REQUIREMENT »
Restate the full listing precisely as written.

──────
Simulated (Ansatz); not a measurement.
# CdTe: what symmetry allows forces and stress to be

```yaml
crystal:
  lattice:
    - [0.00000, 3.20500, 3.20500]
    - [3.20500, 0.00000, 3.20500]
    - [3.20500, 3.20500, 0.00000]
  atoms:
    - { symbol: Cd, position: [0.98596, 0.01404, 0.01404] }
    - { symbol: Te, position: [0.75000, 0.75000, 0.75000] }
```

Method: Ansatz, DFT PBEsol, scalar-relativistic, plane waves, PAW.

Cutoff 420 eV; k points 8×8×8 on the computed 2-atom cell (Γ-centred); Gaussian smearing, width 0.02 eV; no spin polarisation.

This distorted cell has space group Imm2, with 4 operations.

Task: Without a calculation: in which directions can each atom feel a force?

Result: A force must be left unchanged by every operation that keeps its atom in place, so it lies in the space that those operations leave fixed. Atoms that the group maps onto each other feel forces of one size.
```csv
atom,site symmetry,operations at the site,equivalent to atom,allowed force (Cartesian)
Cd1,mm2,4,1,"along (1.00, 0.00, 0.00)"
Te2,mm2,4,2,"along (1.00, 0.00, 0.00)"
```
──────

EXERCISE OUTPUT »
Simulated (Ansatz); not a measurement.
# CdTe: what symmetry allows forces and stress to be

```yaml
crystal:
  lattice:
    - [0.00000, 3.20500, 3.20500]
    - [3.20500, 0.00000, 3.20500]
    - [3.20500, 3.20500, 0.00000]
  atoms:
    - { symbol: Cd, position: [0.98596, 0.01404, 0.01404] }
    - { symbol: Te, position: [0.75000, 0.75000, 0.75000] }
```

Method: Ansatz, DFT PBEsol, scalar-relativistic, plane waves, PAW.

Cutoff 420 eV; k points 8×8×8 on the computed 2-atom cell (Γ-centred); Gaussian smearing, width 0.02 eV; no spin polarisation.

This distorted cell has space group Imm2, with 4 operations.

Task: Without a calculation: in which directions can each atom feel a force?

Result: A force must be left unchanged by every operation that keeps its atom in place, so it lies in the space that those operations leave fixed. Atoms that the group maps onto each other feel forces of one size.
```csv
atom,site symmetry,operations at the site,equivalent to atom,allowed force (Cartesian)
Cd1,mm2,4,1,"along (1.00, 0.00, 0.00)"
Te2,mm2,4,2,"along (1.00, 0.00, 0.00)"
```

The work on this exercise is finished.